Exercise data.
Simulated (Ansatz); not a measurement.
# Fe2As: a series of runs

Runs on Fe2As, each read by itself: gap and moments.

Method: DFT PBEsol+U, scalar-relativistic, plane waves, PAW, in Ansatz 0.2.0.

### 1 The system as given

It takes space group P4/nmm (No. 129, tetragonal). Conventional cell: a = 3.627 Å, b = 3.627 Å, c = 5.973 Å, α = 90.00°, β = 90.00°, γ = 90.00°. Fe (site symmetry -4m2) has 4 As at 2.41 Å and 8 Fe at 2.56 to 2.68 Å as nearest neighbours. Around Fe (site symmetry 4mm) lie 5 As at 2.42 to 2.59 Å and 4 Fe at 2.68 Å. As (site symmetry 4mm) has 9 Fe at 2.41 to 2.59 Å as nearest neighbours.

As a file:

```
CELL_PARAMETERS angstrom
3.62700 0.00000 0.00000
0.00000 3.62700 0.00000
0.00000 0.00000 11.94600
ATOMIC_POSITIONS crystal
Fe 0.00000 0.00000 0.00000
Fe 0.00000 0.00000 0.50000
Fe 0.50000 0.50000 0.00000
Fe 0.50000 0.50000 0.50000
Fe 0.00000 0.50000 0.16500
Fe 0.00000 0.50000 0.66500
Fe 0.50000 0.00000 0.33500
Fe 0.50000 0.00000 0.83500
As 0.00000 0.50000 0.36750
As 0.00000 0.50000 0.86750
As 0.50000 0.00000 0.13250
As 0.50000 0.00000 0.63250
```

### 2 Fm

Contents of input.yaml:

Activity. Everything from the first line of the data through the line containing "### 1 The system as given" should be echoed exactly. Add nothing.

Response area.
Simulated (Ansatz); not a measurement.
# Fe2As: a series of runs

Runs on Fe2As, each read by itself: gap and moments.

Method: DFT PBEsol+U, scalar-relativistic, plane waves, PAW, in Ansatz 0.2.0.

### 1 The system as given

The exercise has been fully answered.